-- Work order --
For every line below, set down an identical copy.

----- Extracted entries

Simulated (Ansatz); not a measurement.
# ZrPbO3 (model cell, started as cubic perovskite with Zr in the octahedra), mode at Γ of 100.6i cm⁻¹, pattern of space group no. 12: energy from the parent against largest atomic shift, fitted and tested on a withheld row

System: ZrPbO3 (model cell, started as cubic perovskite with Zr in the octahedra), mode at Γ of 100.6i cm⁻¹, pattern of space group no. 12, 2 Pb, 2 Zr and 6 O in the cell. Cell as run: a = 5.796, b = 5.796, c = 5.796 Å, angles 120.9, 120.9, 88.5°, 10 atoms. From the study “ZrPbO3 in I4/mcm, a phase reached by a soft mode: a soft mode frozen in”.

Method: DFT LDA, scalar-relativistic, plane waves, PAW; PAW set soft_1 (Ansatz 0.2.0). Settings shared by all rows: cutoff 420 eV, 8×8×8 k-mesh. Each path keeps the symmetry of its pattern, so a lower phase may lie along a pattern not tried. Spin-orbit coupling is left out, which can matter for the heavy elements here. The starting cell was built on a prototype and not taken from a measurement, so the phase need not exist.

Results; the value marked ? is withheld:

----------

-- Expected answer --
Simulated (Ansatz); not a measurement.
# ZrPbO3 (model cell, started as cubic perovskite with Zr in the octahedra), mode at Γ of 100.6i cm⁻¹, pattern of space group no. 12: energy from the parent against largest atomic shift, fitted and tested on a withheld row

System: ZrPbO3 (model cell, started as cubic perovskite with Zr in the octahedra), mode at Γ of 100.6i cm⁻¹, pattern of space group no. 12, 2 Pb, 2 Zr and 6 O in the cell. Cell as run: a = 5.796, b = 5.796, c = 5.796 Å, angles 120.9, 120.9, 88.5°, 10 atoms. From the study “ZrPbO3 in I4/mcm, a phase reached by a soft mode: a soft mode frozen in”.

Method: DFT LDA, scalar-relativistic, plane waves, PAW; PAW set soft_1 (Ansatz 0.2.0). Settings shared by all rows: cutoff 420 eV, 8×8×8 k-mesh. Each path keeps the symmetry of its pattern, so a lower phase may lie along a pattern not tried. Spin-orbit coupling is left out, which can matter for the heavy elements here. The starting cell was built on a prototype and not taken from a measurement, so the phase need not exist.

Results; the value marked ? is withheld:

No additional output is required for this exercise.